Activity: Below are records; reproduce exactly the lines from the first through the one containing "### 1 The system as given".

Start of Block
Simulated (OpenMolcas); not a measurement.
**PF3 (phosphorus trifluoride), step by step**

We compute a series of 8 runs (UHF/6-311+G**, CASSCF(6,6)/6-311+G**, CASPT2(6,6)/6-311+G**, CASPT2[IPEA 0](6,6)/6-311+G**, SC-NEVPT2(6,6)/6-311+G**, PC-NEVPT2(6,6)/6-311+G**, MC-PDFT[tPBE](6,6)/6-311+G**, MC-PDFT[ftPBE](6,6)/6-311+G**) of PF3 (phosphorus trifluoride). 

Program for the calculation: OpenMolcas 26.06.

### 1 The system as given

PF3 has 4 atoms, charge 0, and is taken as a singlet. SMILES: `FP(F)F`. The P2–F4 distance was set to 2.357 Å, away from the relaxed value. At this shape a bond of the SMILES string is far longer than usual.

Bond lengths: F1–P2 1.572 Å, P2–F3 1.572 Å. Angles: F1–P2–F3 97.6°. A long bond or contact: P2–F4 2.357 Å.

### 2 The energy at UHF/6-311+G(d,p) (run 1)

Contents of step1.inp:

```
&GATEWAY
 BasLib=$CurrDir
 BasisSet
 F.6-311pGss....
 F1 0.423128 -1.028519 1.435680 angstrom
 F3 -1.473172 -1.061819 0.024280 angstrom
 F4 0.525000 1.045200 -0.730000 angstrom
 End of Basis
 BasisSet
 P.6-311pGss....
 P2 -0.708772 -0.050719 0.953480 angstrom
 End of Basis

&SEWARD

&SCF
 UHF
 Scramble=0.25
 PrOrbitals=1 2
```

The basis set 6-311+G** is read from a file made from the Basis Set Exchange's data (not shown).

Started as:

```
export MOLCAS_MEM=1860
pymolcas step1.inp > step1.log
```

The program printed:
End of Block

Written answer:
Simulated (OpenMolcas); not a measurement.
**PF3 (phosphorus trifluoride), step by step**

We compute a series of 8 runs (UHF/6-311+G**, CASSCF(6,6)/6-311+G**, CASPT2(6,6)/6-311+G**, CASPT2[IPEA 0](6,6)/6-311+G**, SC-NEVPT2(6,6)/6-311+G**, PC-NEVPT2(6,6)/6-311+G**, MC-PDFT[tPBE](6,6)/6-311+G**, MC-PDFT[ftPBE](6,6)/6-311+G**) of PF3 (phosphorus trifluoride). 

Program for the calculation: OpenMolcas 26.06.

### 1 The system as given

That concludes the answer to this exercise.